Data excerpts —
◆ ◆ ◆ ◆ ◆ ◆ ◆

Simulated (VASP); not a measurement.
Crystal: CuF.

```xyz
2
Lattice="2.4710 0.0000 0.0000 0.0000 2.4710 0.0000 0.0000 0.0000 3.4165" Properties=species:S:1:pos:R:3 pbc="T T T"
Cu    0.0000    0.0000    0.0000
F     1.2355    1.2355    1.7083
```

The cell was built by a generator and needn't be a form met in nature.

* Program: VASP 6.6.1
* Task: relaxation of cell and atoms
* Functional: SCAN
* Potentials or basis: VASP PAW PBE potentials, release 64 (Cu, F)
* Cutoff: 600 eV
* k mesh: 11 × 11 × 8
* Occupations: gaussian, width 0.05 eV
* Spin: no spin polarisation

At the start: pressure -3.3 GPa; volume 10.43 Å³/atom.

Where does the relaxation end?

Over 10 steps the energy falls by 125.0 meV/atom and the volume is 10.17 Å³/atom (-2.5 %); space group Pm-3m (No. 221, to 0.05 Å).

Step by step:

◆ ◆ ◆ ◆ ◆ ◆ ◆

Activity —
Using the entries above, quote each line verbatim from the first through the line that contains "Over 10 steps".

Answer section —
Simulated (VASP); not a measurement.
Crystal: CuF.

```xyz
2
Lattice="2.4710 0.0000 0.0000 0.0000 2.4710 0.0000 0.0000 0.0000 3.4165" Properties=species:S:1:pos:R:3 pbc="T T T"
Cu    0.0000    0.0000    0.0000
F     1.2355    1.2355    1.7083
```

The cell was built by a generator and needn't be a form met in nature.

* Program: VASP 6.6.1
* Task: relaxation of cell and atoms
* Functional: SCAN
* Potentials or basis: VASP PAW PBE potentials, release 64 (Cu, F)
* Cutoff: 600 eV
* k mesh: 11 × 11 × 8
* Occupations: gaussian, width 0.05 eV
* Spin: no spin polarisation

At the start: pressure -3.3 GPa; volume 10.43 Å³/atom.

Where does the relaxation end?

Over 10 steps the energy falls by 125.0 meV/atom and the volume is 10.17 Å³/atom (-2.5 %); space group Pm-3m (No. 221, to 0.05 Å).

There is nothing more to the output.